Search the listing below for the line containing "9 | 14.71 |". From there through the line containing "1 | 6.071 | -16.2 | 0.00 |", transcribe every line exactly, both ends included.

○ ○ ○ ○ ○

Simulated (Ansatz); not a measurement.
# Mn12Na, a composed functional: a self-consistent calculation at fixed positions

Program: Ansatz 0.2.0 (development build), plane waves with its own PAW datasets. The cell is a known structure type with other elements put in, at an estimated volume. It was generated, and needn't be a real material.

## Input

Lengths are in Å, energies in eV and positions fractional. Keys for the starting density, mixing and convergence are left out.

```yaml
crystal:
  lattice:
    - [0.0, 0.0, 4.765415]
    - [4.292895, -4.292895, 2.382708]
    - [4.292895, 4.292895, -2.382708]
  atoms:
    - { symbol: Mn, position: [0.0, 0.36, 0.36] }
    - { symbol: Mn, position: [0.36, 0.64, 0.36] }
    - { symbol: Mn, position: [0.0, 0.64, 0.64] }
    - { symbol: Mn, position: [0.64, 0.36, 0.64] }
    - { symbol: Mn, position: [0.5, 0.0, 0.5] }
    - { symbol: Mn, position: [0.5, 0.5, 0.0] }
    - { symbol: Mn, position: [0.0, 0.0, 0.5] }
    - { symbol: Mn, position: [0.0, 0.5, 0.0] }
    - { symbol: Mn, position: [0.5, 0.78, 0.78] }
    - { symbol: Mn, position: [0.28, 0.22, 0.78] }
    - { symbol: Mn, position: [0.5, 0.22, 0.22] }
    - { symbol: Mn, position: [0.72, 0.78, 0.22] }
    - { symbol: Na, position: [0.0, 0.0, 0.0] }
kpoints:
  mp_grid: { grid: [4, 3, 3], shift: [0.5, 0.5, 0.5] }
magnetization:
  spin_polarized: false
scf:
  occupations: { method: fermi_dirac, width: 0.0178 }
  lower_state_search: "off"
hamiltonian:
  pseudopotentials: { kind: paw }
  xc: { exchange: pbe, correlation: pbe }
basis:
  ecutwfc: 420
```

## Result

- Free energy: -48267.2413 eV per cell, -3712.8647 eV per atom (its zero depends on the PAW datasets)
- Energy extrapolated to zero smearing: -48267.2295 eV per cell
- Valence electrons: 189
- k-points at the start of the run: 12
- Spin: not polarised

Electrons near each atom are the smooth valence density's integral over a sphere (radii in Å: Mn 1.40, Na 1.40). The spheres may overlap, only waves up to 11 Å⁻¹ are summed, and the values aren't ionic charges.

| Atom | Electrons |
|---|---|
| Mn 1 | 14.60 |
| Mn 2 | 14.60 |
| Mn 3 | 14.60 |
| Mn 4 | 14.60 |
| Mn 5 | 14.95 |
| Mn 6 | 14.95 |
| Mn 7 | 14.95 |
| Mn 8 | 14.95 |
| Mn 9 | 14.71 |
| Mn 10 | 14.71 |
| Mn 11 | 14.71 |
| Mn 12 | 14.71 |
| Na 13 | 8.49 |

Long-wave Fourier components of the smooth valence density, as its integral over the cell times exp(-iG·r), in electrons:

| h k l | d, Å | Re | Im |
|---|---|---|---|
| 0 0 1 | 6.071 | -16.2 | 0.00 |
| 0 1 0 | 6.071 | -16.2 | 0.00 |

○ ○ ○ ○ ○

* _EXPECTED ANSWER_:
| Mn 9 | 14.71 |
| Mn 10 | 14.71 |
| Mn 11 | 14.71 |
| Mn 12 | 14.71 |
| Na 13 | 8.49 |

Long-wave Fourier components of the smooth valence density, as its integral over the cell times exp(-iG·r), in electrons:

| h k l | d, Å | Re | Im |
|---|---|---|---|
| 0 0 1 | 6.071 | -16.2 | 0.00 |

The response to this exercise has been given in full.